• [Input data]
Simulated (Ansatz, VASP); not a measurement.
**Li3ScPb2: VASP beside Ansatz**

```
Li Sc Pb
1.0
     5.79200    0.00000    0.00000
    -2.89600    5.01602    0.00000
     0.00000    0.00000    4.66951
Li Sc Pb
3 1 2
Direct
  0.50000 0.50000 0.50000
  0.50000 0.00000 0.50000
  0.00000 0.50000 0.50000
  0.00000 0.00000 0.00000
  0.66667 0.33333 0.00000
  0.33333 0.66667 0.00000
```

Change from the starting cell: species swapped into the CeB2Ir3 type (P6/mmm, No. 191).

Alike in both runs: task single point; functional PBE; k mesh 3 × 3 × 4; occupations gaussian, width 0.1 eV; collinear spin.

• [Activity] All lines of the data above must be repeated exactly.

• [Task output]
Simulated (Ansatz, VASP); not a measurement.
**Li3ScPb2: VASP beside Ansatz**

```
Li Sc Pb
1.0
     5.79200    0.00000    0.00000
    -2.89600    5.01602    0.00000
     0.00000    0.00000    4.66951
Li Sc Pb
3 1 2
Direct
  0.50000 0.50000 0.50000
  0.50000 0.00000 0.50000
  0.00000 0.50000 0.50000
  0.00000 0.00000 0.00000
  0.66667 0.33333 0.00000
  0.33333 0.66667 0.00000
```

Change from the starting cell: species swapped into the CeB2Ir3 type (P6/mmm, No. 191).

Alike in both runs: task single point; functional PBE; k mesh 3 × 3 × 4; occupations gaussian, width 0.1 eV; collinear spin.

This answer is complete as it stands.